**WORK ITEM**
Please set down every entry below exactly as given.

Start of Block
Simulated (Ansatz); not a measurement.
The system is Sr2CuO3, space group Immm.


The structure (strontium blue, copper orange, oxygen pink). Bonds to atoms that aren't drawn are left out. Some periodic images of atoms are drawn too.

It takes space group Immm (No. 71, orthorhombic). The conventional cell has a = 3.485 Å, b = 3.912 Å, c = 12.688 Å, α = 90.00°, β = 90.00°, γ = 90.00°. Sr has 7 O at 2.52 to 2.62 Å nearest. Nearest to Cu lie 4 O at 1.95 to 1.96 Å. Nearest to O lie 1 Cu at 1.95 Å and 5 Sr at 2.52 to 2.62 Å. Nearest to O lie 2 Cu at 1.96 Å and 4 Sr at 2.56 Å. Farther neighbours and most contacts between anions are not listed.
End of Block

**EXERCISE OUTPUT**
Simulated (Ansatz); not a measurement.
The system is Sr2CuO3, space group Immm.


The structure (strontium blue, copper orange, oxygen pink). Bonds to atoms that aren't drawn are left out. Some periodic images of atoms are drawn too.

It takes space group Immm (No. 71, orthorhombic). The conventional cell has a = 3.485 Å, b = 3.912 Å, c = 12.688 Å, α = 90.00°, β = 90.00°, γ = 90.00°. Sr has 7 O at 2.52 to 2.62 Å nearest. Nearest to Cu lie 4 O at 1.95 to 1.96 Å. Nearest to O lie 1 Cu at 1.95 Å and 5 Sr at 2.52 to 2.62 Å. Nearest to O lie 2 Cu at 1.96 Å and 4 Sr at 2.56 Å. Farther neighbours and most contacts between anions are not listed.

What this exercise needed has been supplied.